WORK INSTRUCTION ▸
What you return should match every entry, character for character.

SUPPLIED INFORMATION ▸
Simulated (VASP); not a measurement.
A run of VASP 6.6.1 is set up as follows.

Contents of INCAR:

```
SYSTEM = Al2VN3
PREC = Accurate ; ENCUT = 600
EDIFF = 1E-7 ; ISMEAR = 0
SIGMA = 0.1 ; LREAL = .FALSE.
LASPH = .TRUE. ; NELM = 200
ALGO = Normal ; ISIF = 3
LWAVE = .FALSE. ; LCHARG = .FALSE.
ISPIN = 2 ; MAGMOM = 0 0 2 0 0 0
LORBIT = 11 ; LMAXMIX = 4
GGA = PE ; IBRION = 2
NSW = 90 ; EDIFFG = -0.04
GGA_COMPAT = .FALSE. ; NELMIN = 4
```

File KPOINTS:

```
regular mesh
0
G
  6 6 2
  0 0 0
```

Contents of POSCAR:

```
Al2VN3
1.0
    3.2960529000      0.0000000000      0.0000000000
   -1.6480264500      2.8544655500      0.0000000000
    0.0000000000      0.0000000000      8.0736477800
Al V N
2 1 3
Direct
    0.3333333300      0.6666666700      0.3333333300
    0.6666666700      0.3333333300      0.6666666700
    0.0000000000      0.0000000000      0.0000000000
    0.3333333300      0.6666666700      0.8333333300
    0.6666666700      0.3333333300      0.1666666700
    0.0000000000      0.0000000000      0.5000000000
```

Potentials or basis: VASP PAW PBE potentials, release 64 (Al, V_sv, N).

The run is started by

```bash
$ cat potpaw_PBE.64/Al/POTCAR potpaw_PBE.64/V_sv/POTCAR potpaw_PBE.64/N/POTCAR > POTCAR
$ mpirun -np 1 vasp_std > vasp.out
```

REPLY ▸
Simulated (VASP); not a measurement.
A run of VASP 6.6.1 is set up as follows.

Contents of INCAR:

```
SYSTEM = Al2VN3
PREC = Accurate ; ENCUT = 600
EDIFF = 1E-7 ; ISMEAR = 0
SIGMA = 0.1 ; LREAL = .FALSE.
LASPH = .TRUE. ; NELM = 200
ALGO = Normal ; ISIF = 3
LWAVE = .FALSE. ; LCHARG = .FALSE.
ISPIN = 2 ; MAGMOM = 0 0 2 0 0 0
LORBIT = 11 ; LMAXMIX = 4
GGA = PE ; IBRION = 2
NSW = 90 ; EDIFFG = -0.04
GGA_COMPAT = .FALSE. ; NELMIN = 4
```

File KPOINTS:

```
regular mesh
0
G
  6 6 2
  0 0 0
```

Contents of POSCAR:

```
Al2VN3
1.0
    3.2960529000      0.0000000000      0.0000000000
   -1.6480264500      2.8544655500      0.0000000000
    0.0000000000      0.0000000000      8.0736477800
Al V N
2 1 3
Direct
    0.3333333300      0.6666666700      0.3333333300
    0.6666666700      0.3333333300      0.6666666700
    0.0000000000      0.0000000000      0.0000000000
    0.3333333300      0.6666666700      0.8333333300
    0.6666666700      0.3333333300      0.1666666700
    0.0000000000      0.0000000000      0.5000000000
```

Potentials or basis: VASP PAW PBE potentials, release 64 (Al, V_sv, N).

The run is started by

```bash
$ cat potpaw_PBE.64/Al/POTCAR potpaw_PBE.64/V_sv/POTCAR potpaw_PBE.64/N/POTCAR > POTCAR
$ mpirun -np 1 vasp_std > vasp.out
```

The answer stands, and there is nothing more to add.